REQUIREMENT: Word for word, repeat all of the entries.

THE DATA:

+--

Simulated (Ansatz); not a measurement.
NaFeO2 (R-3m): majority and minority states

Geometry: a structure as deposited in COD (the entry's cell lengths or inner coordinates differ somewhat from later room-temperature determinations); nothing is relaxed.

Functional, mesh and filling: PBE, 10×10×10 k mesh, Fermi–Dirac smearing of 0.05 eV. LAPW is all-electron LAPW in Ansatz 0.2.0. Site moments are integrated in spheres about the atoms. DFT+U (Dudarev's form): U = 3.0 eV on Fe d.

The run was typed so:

+--

TASK RESPONSE:
Simulated (Ansatz); not a measurement.
NaFeO2 (R-3m): majority and minority states

Geometry: a structure as deposited in COD (the entry's cell lengths or inner coordinates differ somewhat from later room-temperature determinations); nothing is relaxed.

Functional, mesh and filling: PBE, 10×10×10 k mesh, Fermi–Dirac smearing of 0.05 eV. LAPW is all-electron LAPW in Ansatz 0.2.0. Site moments are integrated in spheres about the atoms. DFT+U (Dudarev's form): U = 3.0 eV on Fe d.

The run was typed so:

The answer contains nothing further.